#### TASK ITEM
Please retype the data in full, exactly as given.

#### SUPPLIED DATA
►

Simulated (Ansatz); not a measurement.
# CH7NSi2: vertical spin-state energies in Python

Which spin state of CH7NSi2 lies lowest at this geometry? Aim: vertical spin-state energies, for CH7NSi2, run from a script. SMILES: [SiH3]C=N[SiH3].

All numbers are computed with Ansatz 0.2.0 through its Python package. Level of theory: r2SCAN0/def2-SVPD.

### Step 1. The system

◄

#### WORKED SOLUTION
Simulated (Ansatz); not a measurement.
# CH7NSi2: vertical spin-state energies in Python

Which spin state of CH7NSi2 lies lowest at this geometry? Aim: vertical spin-state energies, for CH7NSi2, run from a script. SMILES: [SiH3]C=N[SiH3].

All numbers are computed with Ansatz 0.2.0 through its Python package. Level of theory: r2SCAN0/def2-SVPD.

### Step 1. The system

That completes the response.